Data section -
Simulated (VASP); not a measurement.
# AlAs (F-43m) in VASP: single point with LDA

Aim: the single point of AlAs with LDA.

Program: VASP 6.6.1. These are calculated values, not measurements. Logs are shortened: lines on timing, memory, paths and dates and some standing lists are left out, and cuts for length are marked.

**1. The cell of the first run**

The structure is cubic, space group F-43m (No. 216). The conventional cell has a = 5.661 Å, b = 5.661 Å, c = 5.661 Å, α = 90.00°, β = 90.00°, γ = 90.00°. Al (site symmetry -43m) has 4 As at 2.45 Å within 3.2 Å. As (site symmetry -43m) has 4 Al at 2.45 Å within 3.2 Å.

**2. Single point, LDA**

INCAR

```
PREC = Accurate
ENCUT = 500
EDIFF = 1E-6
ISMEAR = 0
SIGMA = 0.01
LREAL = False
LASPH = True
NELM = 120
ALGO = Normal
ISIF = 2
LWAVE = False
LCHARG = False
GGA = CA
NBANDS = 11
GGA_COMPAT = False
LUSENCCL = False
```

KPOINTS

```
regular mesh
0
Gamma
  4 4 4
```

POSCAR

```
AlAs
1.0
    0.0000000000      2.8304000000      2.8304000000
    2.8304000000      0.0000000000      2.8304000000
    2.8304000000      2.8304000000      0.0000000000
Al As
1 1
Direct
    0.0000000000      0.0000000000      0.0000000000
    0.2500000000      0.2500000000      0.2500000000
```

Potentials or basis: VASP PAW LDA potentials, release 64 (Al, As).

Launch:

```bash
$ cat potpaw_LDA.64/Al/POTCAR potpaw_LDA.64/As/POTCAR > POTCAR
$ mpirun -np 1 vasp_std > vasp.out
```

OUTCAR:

Assignment -
Return, word for word, the lines of the data above from the line with "# AlAs (F-43m) in VASP: single point with LDA" through the line with "the first run**", inclusive.

Answer area -
# AlAs (F-43m) in VASP: single point with LDA

Aim: the single point of AlAs with LDA.

Program: VASP 6.6.1. These are calculated values, not measurements. Logs are shortened: lines on timing, memory, paths and dates and some standing lists are left out, and cuts for length are marked.

**1. The cell of the first run**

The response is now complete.